EXTRACTED ENTRIES -
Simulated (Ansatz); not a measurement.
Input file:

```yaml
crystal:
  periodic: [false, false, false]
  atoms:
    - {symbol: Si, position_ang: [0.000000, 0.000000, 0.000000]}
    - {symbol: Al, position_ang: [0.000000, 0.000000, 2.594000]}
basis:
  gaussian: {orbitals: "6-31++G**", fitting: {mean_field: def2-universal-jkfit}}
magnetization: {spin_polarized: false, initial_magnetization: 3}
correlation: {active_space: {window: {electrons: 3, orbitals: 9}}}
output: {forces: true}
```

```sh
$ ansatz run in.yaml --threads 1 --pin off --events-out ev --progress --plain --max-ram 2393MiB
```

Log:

EXERCISE -
Exactness is what counts here: write out every record again.

EXERCISE OUTPUT -
Simulated (Ansatz); not a measurement.
Input file:

```yaml
crystal:
  periodic: [false, false, false]
  atoms:
    - {symbol: Si, position_ang: [0.000000, 0.000000, 0.000000]}
    - {symbol: Al, position_ang: [0.000000, 0.000000, 2.594000]}
basis:
  gaussian: {orbitals: "6-31++G**", fitting: {mean_field: def2-universal-jkfit}}
magnetization: {spin_polarized: false, initial_magnetization: 3}
correlation: {active_space: {window: {electrons: 3, orbitals: 9}}}
output: {forces: true}
```

```sh
$ ansatz run in.yaml --threads 1 --pin off --events-out ev --progress --plain --max-ram 2393MiB
```

Log:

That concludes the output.